> WORK REQUEST:
Find the line in the entries below that contains "Main program and". Repeat it exactly, and every line after it through the line that contains "It takes space".

> DATASET EXTRACT:
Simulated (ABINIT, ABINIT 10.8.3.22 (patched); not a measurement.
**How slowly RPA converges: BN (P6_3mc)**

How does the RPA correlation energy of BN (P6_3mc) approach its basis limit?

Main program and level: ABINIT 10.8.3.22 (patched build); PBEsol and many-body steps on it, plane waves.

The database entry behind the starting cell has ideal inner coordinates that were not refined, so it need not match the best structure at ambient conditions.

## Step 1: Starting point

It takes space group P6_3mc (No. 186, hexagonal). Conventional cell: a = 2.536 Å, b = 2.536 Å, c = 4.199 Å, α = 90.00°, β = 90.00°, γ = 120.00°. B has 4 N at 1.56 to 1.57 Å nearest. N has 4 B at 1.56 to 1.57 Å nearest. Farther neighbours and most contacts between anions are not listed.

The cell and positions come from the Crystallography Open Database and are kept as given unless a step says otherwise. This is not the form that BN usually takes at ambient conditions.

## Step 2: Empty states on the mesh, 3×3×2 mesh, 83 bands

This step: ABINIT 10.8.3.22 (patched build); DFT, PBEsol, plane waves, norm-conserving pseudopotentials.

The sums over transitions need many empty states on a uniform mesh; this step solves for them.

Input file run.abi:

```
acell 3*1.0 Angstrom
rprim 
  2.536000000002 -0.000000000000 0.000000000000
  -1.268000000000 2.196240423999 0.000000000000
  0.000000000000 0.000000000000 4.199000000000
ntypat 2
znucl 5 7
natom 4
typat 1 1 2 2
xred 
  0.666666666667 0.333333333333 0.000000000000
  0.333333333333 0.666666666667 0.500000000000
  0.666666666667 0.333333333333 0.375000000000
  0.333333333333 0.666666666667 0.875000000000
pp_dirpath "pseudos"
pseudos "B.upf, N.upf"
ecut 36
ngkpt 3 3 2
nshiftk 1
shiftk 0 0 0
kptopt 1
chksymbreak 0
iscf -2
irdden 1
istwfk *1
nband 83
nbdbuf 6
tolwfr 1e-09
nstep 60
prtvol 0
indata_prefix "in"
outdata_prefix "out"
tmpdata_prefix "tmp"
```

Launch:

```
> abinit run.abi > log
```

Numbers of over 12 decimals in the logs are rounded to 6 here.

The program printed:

> ANSWER SECTION:
Main program and level: ABINIT 10.8.3.22 (patched build); PBEsol and many-body steps on it, plane waves.

The database entry behind the starting cell has ideal inner coordinates that were not refined, so it need not match the best structure at ambient conditions.

## Step 1: Starting point

It takes space group P6_3mc (No. 186, hexagonal). Conventional cell: a = 2.536 Å, b = 2.536 Å, c = 4.199 Å, α = 90.00°, β = 90.00°, γ = 120.00°. B has 4 N at 1.56 to 1.57 Å nearest. N has 4 B at 1.56 to 1.57 Å nearest. Farther neighbours and most contacts between anions are not listed.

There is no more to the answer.